→ Assigned task
Every entry below should be printed exactly.

=== Section Start ===

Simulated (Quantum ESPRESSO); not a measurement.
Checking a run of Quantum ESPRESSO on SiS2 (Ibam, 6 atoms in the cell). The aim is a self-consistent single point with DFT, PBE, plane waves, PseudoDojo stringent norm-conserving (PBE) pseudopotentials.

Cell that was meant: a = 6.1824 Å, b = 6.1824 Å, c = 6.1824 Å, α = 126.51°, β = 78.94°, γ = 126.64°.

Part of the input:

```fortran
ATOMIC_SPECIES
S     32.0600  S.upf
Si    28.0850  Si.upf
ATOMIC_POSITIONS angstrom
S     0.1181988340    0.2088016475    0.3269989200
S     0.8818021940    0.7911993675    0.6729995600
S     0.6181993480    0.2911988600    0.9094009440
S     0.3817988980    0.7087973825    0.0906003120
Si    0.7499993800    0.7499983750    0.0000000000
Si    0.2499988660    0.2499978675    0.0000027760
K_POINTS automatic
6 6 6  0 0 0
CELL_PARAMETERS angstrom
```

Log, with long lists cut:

=== Section End ===

→ Task result
Simulated (Quantum ESPRESSO); not a measurement.
Checking a run of Quantum ESPRESSO on SiS2 (Ibam, 6 atoms in the cell). The aim is a self-consistent single point with DFT, PBE, plane waves, PseudoDojo stringent norm-conserving (PBE) pseudopotentials.

Cell that was meant: a = 6.1824 Å, b = 6.1824 Å, c = 6.1824 Å, α = 126.51°, β = 78.94°, γ = 126.64°.

Part of the input:

```fortran
ATOMIC_SPECIES
S     32.0600  S.upf
Si    28.0850  Si.upf
ATOMIC_POSITIONS angstrom
S     0.1181988340    0.2088016475    0.3269989200
S     0.8818021940    0.7911993675    0.6729995600
S     0.6181993480    0.2911988600    0.9094009440
S     0.3817988980    0.7087973825    0.0906003120
Si    0.7499993800    0.7499983750    0.0000000000
Si    0.2499988660    0.2499978675    0.0000027760
K_POINTS automatic
6 6 6  0 0 0
CELL_PARAMETERS angstrom
```

Log, with long lists cut:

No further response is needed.